**Work task**
Please return the whole listing, character for character.

**Information shown**
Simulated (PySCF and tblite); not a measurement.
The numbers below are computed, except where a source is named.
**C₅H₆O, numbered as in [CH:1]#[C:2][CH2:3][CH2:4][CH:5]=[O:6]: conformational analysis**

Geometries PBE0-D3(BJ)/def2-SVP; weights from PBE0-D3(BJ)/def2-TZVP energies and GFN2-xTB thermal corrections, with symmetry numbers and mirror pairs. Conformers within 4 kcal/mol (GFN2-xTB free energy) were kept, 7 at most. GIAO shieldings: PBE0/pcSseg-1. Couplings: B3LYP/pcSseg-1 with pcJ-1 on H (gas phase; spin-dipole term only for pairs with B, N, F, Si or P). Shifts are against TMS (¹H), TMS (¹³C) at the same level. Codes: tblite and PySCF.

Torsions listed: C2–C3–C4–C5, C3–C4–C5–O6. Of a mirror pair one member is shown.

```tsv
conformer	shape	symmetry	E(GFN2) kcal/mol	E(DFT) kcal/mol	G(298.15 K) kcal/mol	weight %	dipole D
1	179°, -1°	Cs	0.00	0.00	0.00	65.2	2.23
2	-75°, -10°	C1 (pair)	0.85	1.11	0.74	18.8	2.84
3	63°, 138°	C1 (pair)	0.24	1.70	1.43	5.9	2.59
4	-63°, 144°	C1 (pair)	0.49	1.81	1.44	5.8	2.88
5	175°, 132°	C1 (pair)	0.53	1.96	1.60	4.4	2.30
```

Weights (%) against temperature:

**Exercise answer**
Simulated (PySCF and tblite); not a measurement.
The numbers below are computed, except where a source is named.
**C₅H₆O, numbered as in [CH:1]#[C:2][CH2:3][CH2:4][CH:5]=[O:6]: conformational analysis**

Geometries PBE0-D3(BJ)/def2-SVP; weights from PBE0-D3(BJ)/def2-TZVP energies and GFN2-xTB thermal corrections, with symmetry numbers and mirror pairs. Conformers within 4 kcal/mol (GFN2-xTB free energy) were kept, 7 at most. GIAO shieldings: PBE0/pcSseg-1. Couplings: B3LYP/pcSseg-1 with pcJ-1 on H (gas phase; spin-dipole term only for pairs with B, N, F, Si or P). Shifts are against TMS (¹H), TMS (¹³C) at the same level. Codes: tblite and PySCF.

Torsions listed: C2–C3–C4–C5, C3–C4–C5–O6. Of a mirror pair one member is shown.

```tsv
conformer	shape	symmetry	E(GFN2) kcal/mol	E(DFT) kcal/mol	G(298.15 K) kcal/mol	weight %	dipole D
1	179°, -1°	Cs	0.00	0.00	0.00	65.2	2.23
2	-75°, -10°	C1 (pair)	0.85	1.11	0.74	18.8	2.84
3	63°, 138°	C1 (pair)	0.24	1.70	1.43	5.9	2.59
4	-63°, 144°	C1 (pair)	0.49	1.81	1.44	5.8	2.88
5	175°, 132°	C1 (pair)	0.53	1.96	1.60	4.4	2.30
```

Weights (%) against temperature:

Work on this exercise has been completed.